--- Supplied records Enclosed Below ---

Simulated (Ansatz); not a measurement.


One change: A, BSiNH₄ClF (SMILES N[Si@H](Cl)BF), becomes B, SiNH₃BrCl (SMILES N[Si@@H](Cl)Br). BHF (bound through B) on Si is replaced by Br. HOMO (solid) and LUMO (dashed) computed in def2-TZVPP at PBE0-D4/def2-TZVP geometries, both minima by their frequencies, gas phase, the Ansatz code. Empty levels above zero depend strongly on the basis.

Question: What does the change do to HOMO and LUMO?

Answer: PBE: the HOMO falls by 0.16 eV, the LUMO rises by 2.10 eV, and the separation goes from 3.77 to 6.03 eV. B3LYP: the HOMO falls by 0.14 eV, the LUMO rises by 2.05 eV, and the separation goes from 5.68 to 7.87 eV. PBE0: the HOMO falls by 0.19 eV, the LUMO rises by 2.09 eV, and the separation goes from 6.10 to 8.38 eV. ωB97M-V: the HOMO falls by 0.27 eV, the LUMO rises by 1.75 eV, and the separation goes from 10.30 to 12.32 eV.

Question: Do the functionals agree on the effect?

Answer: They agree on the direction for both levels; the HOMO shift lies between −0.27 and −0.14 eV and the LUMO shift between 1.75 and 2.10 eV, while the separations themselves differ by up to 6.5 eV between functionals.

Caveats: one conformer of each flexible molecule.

--- End of Enclosed Supplied records ---

> Action item:
Reproduce only this range: the first line of the data above through the line with "Answer: They agree", both included, exactly as written.

> Worked solution:
Simulated (Ansatz); not a measurement.


One change: A, BSiNH₄ClF (SMILES N[Si@H](Cl)BF), becomes B, SiNH₃BrCl (SMILES N[Si@@H](Cl)Br). BHF (bound through B) on Si is replaced by Br. HOMO (solid) and LUMO (dashed) computed in def2-TZVPP at PBE0-D4/def2-TZVP geometries, both minima by their frequencies, gas phase, the Ansatz code. Empty levels above zero depend strongly on the basis.

Question: What does the change do to HOMO and LUMO?

Answer: PBE: the HOMO falls by 0.16 eV, the LUMO rises by 2.10 eV, and the separation goes from 3.77 to 6.03 eV. B3LYP: the HOMO falls by 0.14 eV, the LUMO rises by 2.05 eV, and the separation goes from 5.68 to 7.87 eV. PBE0: the HOMO falls by 0.19 eV, the LUMO rises by 2.09 eV, and the separation goes from 6.10 to 8.38 eV. ωB97M-V: the HOMO falls by 0.27 eV, the LUMO rises by 1.75 eV, and the separation goes from 10.30 to 12.32 eV.

Question: Do the functionals agree on the effect?

Answer: They agree on the direction for both levels; the HOMO shift lies between −0.27 and −0.14 eV and the LUMO shift between 1.75 and 2.10 eV, while the separations themselves differ by up to 6.5 eV between functionals.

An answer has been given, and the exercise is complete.